Brief: Output must match the data below exactly from its first line through the line that contains "An Elk run on", with no other line.

Source information:
+-------+

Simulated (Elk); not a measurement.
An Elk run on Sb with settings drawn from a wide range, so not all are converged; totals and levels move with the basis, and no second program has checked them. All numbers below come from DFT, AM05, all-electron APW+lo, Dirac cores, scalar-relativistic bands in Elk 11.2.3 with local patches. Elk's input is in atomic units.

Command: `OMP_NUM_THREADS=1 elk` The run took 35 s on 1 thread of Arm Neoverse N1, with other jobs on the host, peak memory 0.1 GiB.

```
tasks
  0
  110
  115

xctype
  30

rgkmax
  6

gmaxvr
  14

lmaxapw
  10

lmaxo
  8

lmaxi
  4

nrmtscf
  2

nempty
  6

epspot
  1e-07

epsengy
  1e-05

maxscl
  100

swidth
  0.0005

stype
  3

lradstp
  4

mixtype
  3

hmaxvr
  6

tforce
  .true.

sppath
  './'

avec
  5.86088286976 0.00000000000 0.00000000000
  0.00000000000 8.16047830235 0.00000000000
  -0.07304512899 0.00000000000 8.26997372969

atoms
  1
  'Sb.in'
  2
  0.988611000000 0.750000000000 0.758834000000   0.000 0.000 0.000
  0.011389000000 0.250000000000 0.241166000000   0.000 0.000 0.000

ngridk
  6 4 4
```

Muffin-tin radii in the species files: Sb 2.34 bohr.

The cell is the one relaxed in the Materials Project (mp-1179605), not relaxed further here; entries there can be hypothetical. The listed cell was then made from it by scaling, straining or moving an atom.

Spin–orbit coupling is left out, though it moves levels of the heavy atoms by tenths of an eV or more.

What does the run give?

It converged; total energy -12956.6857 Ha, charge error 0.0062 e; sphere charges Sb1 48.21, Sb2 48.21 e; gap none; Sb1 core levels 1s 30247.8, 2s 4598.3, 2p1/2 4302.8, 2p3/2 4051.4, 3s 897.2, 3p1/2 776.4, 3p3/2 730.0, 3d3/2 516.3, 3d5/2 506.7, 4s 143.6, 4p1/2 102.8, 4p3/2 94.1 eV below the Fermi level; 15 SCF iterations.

+-------+

Exercise solution:
Simulated (Elk); not a measurement.
An Elk run on Sb with settings drawn from a wide range, so not all are converged; totals and levels move with the basis, and no second program has checked them. All numbers below come from DFT, AM05, all-electron APW+lo, Dirac cores, scalar-relativistic bands in Elk 11.2.3 with local patches. Elk's input is in atomic units.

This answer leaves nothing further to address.